REQUIRED ACTION
Reproduce every entry exactly, without alteration.

━━━━

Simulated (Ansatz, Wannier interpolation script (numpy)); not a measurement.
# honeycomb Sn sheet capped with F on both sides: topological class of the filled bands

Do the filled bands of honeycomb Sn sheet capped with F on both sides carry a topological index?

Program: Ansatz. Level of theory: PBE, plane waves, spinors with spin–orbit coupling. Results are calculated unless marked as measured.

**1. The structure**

━━━━

EXERCISE RESPONSE
Simulated (Ansatz, Wannier interpolation script (numpy)); not a measurement.
# honeycomb Sn sheet capped with F on both sides: topological class of the filled bands

Do the filled bands of honeycomb Sn sheet capped with F on both sides carry a topological index?

Program: Ansatz. Level of theory: PBE, plane waves, spinors with spin–orbit coupling. Results are calculated unless marked as measured.

**1. The structure**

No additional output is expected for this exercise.